Required action:
Reproduce exactly, and only, the lines below from the one containing "3 | 10.03 |" through the one containing "S 8 | 5.61 |".

Extracted data:
···
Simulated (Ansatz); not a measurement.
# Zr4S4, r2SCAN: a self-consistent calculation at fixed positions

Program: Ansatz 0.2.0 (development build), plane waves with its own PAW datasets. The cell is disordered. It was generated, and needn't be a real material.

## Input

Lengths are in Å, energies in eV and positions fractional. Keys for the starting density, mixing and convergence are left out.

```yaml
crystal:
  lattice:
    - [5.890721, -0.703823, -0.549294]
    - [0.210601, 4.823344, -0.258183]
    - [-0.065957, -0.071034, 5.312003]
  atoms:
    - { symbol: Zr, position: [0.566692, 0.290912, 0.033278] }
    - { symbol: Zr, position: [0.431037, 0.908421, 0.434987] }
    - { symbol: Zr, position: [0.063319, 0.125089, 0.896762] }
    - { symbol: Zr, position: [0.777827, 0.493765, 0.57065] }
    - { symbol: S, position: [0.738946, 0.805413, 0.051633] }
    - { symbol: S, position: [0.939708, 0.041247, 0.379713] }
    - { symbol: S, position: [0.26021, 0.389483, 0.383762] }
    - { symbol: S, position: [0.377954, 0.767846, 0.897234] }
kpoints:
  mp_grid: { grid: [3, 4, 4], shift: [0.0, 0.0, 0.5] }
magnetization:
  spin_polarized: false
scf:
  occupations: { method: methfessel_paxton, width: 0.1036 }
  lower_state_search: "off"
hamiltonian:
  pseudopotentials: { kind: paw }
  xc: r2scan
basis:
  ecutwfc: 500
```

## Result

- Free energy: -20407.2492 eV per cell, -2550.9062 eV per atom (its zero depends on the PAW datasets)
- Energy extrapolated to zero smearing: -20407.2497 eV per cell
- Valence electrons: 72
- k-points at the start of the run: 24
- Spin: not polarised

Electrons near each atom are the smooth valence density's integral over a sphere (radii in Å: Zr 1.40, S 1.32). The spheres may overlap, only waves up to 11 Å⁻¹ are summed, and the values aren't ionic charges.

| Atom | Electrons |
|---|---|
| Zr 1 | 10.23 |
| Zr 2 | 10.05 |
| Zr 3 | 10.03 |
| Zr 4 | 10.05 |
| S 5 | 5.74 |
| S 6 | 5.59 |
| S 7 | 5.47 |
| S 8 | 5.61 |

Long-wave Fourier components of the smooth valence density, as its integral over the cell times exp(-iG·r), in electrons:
···

Written solution:
| Zr 3 | 10.03 |
| Zr 4 | 10.05 |
| S 5 | 5.74 |
| S 6 | 5.59 |
| S 7 | 5.47 |
| S 8 | 5.61 |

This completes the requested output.